**Data extract**
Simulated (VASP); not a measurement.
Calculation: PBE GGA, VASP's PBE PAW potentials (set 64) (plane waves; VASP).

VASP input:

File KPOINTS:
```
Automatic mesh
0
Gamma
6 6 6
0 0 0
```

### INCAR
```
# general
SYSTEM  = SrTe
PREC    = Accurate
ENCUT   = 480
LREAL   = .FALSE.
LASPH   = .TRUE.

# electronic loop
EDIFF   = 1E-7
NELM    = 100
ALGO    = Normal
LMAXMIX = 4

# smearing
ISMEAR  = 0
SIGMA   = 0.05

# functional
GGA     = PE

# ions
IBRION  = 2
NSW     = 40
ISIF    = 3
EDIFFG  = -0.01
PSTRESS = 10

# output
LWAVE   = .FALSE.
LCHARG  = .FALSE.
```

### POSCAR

**Task item**
Would you write out the full set of records above without alteration?

**Your response**
Simulated (VASP); not a measurement.
Calculation: PBE GGA, VASP's PBE PAW potentials (set 64) (plane waves; VASP).

VASP input:

File KPOINTS:
```
Automatic mesh
0
Gamma
6 6 6
0 0 0
```

### INCAR
```
# general
SYSTEM  = SrTe
PREC    = Accurate
ENCUT   = 480
LREAL   = .FALSE.
LASPH   = .TRUE.

# electronic loop
EDIFF   = 1E-7
NELM    = 100
ALGO    = Normal
LMAXMIX = 4

# smearing
ISMEAR  = 0
SIGMA   = 0.05

# functional
GGA     = PE

# ions
IBRION  = 2
NSW     = 40
ISIF    = 3
EDIFFG  = -0.01
PSTRESS = 10

# output
LWAVE   = .FALSE.
LCHARG  = .FALSE.
```

### POSCAR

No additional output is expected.